## INFORMATION SUPPLIED
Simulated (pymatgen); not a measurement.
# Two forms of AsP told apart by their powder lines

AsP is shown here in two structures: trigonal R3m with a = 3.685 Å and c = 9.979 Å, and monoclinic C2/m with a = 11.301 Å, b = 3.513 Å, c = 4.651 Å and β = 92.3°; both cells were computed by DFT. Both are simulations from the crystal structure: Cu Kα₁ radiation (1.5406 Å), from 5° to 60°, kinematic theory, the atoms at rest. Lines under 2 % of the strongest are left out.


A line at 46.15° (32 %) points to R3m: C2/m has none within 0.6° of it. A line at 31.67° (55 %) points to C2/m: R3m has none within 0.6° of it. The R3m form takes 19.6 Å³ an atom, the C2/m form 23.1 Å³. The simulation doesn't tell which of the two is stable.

## TASK ITEM
Starting from the top of the records and ending at the line that contains "AsP is shown", repeat each line exactly and return only those lines.

## EXPECTED ANSWER
Simulated (pymatgen); not a measurement.
# Two forms of AsP told apart by their powder lines

AsP is shown here in two structures: trigonal R3m with a = 3.685 Å and c = 9.979 Å, and monoclinic C2/m with a = 11.301 Å, b = 3.513 Å, c = 4.651 Å and β = 92.3°; both cells were computed by DFT. Both are simulations from the crystal structure: Cu Kα₁ radiation (1.5406 Å), from 5° to 60°, kinematic theory, the atoms at rest. Lines under 2 % of the strongest are left out.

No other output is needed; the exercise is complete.